Work task: Please print every record that follows, keeping each one exactly as it is.

────────────────────────────────────────
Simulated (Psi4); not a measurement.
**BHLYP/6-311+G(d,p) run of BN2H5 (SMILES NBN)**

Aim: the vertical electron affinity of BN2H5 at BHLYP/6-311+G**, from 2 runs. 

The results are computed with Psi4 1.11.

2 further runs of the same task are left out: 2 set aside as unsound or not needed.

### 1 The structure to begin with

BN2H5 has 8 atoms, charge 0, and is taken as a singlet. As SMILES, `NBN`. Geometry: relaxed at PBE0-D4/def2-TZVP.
────────────────────────────────────────

Written response:
Simulated (Psi4); not a measurement.
**BHLYP/6-311+G(d,p) run of BN2H5 (SMILES NBN)**

Aim: the vertical electron affinity of BN2H5 at BHLYP/6-311+G**, from 2 runs. 

The results are computed with Psi4 1.11.

2 further runs of the same task are left out: 2 set aside as unsound or not needed.

### 1 The structure to begin with

BN2H5 has 8 atoms, charge 0, and is taken as a singlet. As SMILES, `NBN`. Geometry: relaxed at PBE0-D4/def2-TZVP.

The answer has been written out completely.